[Start of Attachment]
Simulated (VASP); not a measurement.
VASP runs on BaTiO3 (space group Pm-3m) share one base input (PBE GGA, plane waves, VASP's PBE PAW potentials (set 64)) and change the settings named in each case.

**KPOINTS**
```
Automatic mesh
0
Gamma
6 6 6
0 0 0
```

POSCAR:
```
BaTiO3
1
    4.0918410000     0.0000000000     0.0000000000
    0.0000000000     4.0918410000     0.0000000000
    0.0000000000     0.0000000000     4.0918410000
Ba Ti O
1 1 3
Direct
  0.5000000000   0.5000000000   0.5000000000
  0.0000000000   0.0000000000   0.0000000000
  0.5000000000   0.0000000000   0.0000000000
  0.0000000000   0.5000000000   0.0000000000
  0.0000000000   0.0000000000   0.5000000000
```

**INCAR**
[End of Attachment]

● **Action item**: Please write out the entries above in full, exactly as they read.

● **Response box**:
Simulated (VASP); not a measurement.
VASP runs on BaTiO3 (space group Pm-3m) share one base input (PBE GGA, plane waves, VASP's PBE PAW potentials (set 64)) and change the settings named in each case.

**KPOINTS**
```
Automatic mesh
0
Gamma
6 6 6
0 0 0
```

POSCAR:
```
BaTiO3
1
    4.0918410000     0.0000000000     0.0000000000
    0.0000000000     4.0918410000     0.0000000000
    0.0000000000     0.0000000000     4.0918410000
Ba Ti O
1 1 3
Direct
  0.5000000000   0.5000000000   0.5000000000
  0.0000000000   0.0000000000   0.0000000000
  0.5000000000   0.0000000000   0.0000000000
  0.0000000000   0.5000000000   0.0000000000
  0.0000000000   0.0000000000   0.5000000000
```

**INCAR**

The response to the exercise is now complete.